### Assignment:
Restate word for word the lines that begin the listing and end with the line holding "Output of a".

### Data:
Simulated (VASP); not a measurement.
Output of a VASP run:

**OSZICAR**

### Task answer:
Simulated (VASP); not a measurement.
Output of a VASP run:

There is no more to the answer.